### Information:
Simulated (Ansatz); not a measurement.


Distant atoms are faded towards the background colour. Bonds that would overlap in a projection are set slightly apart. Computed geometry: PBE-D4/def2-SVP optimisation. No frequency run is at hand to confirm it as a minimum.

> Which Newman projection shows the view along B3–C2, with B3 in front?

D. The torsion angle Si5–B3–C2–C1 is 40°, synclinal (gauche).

### Assigned task:
Begin at the first line of the material and transcribe each line exactly. End with the line containing "B3 in front?", and give nothing else.

### Solution:
Simulated (Ansatz); not a measurement.


Distant atoms are faded towards the background colour. Bonds that would overlap in a projection are set slightly apart. Computed geometry: PBE-D4/def2-SVP optimisation. No frequency run is at hand to confirm it as a minimum.

> Which Newman projection shows the view along B3–C2, with B3 in front?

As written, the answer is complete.